## PROVIDED RECORDS
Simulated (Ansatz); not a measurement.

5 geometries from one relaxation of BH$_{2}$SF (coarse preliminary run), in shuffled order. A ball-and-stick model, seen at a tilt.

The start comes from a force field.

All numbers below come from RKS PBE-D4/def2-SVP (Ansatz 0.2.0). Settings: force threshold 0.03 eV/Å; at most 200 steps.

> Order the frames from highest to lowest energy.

## ACTION ITEM
Retype all of the entries precisely as they are.

## TASK ANSWER
Simulated (Ansatz); not a measurement.

5 geometries from one relaxation of BH$_{2}$SF (coarse preliminary run), in shuffled order. A ball-and-stick model, seen at a tilt.

The start comes from a force field.

All numbers below come from RKS PBE-D4/def2-SVP (Ansatz 0.2.0). Settings: force threshold 0.03 eV/Å; at most 200 steps.

> Order the frames from highest to lowest energy.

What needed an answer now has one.